Action item >>
In full and unchanged, output the entries that follow.

Extracted entries >>
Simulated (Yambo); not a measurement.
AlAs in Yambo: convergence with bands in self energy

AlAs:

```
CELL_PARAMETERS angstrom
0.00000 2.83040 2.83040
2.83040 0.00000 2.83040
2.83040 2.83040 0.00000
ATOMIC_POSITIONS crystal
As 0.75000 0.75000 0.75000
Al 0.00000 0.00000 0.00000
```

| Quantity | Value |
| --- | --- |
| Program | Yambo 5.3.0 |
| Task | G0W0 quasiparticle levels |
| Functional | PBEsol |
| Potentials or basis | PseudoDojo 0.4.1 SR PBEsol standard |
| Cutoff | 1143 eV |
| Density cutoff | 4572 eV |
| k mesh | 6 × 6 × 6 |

Response box >>
Simulated (Yambo); not a measurement.
AlAs in Yambo: convergence with bands in self energy

AlAs:

```
CELL_PARAMETERS angstrom
0.00000 2.83040 2.83040
2.83040 0.00000 2.83040
2.83040 2.83040 0.00000
ATOMIC_POSITIONS crystal
As 0.75000 0.75000 0.75000
Al 0.00000 0.00000 0.00000
```

| Quantity | Value |
| --- | --- |
| Program | Yambo 5.3.0 |
| Task | G0W0 quasiparticle levels |
| Functional | PBEsol |
| Potentials or basis | PseudoDojo 0.4.1 SR PBEsol standard |
| Cutoff | 1143 eV |
| Density cutoff | 4572 eV |
| k mesh | 6 × 6 × 6 |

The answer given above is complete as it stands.